Assigned task — Return all of the material, keeping each line exactly as it is.

──────────────────────────────
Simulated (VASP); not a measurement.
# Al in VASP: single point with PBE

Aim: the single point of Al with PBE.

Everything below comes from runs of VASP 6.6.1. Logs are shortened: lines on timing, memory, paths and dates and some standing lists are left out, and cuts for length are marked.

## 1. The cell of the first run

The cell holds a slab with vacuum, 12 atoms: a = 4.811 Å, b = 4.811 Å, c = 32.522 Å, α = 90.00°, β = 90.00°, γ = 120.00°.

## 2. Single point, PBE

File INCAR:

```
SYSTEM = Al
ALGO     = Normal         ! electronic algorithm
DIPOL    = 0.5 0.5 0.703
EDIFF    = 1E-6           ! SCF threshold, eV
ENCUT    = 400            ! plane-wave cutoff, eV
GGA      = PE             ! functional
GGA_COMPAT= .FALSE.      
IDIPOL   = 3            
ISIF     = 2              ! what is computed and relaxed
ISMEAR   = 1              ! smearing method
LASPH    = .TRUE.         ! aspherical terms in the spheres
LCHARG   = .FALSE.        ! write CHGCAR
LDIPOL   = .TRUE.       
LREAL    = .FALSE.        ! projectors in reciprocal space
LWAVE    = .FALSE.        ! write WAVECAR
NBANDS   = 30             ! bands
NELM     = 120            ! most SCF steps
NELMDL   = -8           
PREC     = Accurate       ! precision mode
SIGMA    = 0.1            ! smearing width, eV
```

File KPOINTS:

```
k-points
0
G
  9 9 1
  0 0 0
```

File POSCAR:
──────────────────────────────

Exercise response —
Simulated (VASP); not a measurement.
# Al in VASP: single point with PBE

Aim: the single point of Al with PBE.

Everything below comes from runs of VASP 6.6.1. Logs are shortened: lines on timing, memory, paths and dates and some standing lists are left out, and cuts for length are marked.

## 1. The cell of the first run

The cell holds a slab with vacuum, 12 atoms: a = 4.811 Å, b = 4.811 Å, c = 32.522 Å, α = 90.00°, β = 90.00°, γ = 120.00°.

## 2. Single point, PBE

File INCAR:

```
SYSTEM = Al
ALGO     = Normal         ! electronic algorithm
DIPOL    = 0.5 0.5 0.703
EDIFF    = 1E-6           ! SCF threshold, eV
ENCUT    = 400            ! plane-wave cutoff, eV
GGA      = PE             ! functional
GGA_COMPAT= .FALSE.      
IDIPOL   = 3            
ISIF     = 2              ! what is computed and relaxed
ISMEAR   = 1              ! smearing method
LASPH    = .TRUE.         ! aspherical terms in the spheres
LCHARG   = .FALSE.        ! write CHGCAR
LDIPOL   = .TRUE.       
LREAL    = .FALSE.        ! projectors in reciprocal space
LWAVE    = .FALSE.        ! write WAVECAR
NBANDS   = 30             ! bands
NELM     = 120            ! most SCF steps
NELMDL   = -8           
PREC     = Accurate       ! precision mode
SIGMA    = 0.1            ! smearing width, eV
```

File KPOINTS:

```
k-points
0
G
  9 9 1
  0 0 0
```

File POSCAR:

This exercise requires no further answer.